GIVEN INFORMATION ->
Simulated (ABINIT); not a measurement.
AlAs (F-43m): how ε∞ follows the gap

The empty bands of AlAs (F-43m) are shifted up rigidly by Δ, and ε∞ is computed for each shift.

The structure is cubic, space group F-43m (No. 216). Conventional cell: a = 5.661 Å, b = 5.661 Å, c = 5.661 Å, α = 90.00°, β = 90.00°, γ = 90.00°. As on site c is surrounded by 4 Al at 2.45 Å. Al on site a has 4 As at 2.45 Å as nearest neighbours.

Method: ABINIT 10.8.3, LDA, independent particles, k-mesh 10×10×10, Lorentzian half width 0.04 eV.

WORK REQUEST -> Quote all the records exactly, please, leaving none out.

YOUR SOLUTION ->
Simulated (ABINIT); not a measurement.
AlAs (F-43m): how ε∞ follows the gap

The empty bands of AlAs (F-43m) are shifted up rigidly by Δ, and ε∞ is computed for each shift.

The structure is cubic, space group F-43m (No. 216). Conventional cell: a = 5.661 Å, b = 5.661 Å, c = 5.661 Å, α = 90.00°, β = 90.00°, γ = 90.00°. As on site c is surrounded by 4 Al at 2.45 Å. Al on site a has 4 As at 2.45 Å as nearest neighbours.

Method: ABINIT 10.8.3, LDA, independent particles, k-mesh 10×10×10, Lorentzian half width 0.04 eV.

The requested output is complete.